▸ **Data**
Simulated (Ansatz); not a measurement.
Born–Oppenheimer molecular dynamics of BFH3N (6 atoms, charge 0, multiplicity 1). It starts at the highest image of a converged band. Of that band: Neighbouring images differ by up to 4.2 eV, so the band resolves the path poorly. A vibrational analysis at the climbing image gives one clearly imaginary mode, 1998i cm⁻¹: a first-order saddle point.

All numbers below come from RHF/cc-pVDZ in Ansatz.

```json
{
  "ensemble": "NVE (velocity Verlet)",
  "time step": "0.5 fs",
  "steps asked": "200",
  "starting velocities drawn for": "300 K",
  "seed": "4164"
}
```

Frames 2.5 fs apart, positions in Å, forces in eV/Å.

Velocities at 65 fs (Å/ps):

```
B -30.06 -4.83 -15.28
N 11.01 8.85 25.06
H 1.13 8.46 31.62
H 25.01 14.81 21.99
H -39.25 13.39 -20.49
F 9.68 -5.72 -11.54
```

▸ **Work request**
Beginning with the top line of the data above, output every line exactly until the one that contains "Frames 2.5 fs", and include that one too.

▸ **Problem solution**
Simulated (Ansatz); not a measurement.
Born–Oppenheimer molecular dynamics of BFH3N (6 atoms, charge 0, multiplicity 1). It starts at the highest image of a converged band. Of that band: Neighbouring images differ by up to 4.2 eV, so the band resolves the path poorly. A vibrational analysis at the climbing image gives one clearly imaginary mode, 1998i cm⁻¹: a first-order saddle point.

All numbers below come from RHF/cc-pVDZ in Ansatz.

```json
{
  "ensemble": "NVE (velocity Verlet)",
  "time step": "0.5 fs",
  "steps asked": "200",
  "starting velocities drawn for": "300 K",
  "seed": "4164"
}
```

Frames 2.5 fs apart, positions in Å, forces in eV/Å.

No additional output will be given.